==============================

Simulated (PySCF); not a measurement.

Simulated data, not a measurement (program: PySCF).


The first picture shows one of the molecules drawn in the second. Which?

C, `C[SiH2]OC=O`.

==============================

Action item ::
Please restate the records in full, word for word.

Task answer ::
Simulated (PySCF); not a measurement.

Simulated data, not a measurement (program: PySCF).


The first picture shows one of the molecules drawn in the second. Which?

C, `C[SiH2]OC=O`.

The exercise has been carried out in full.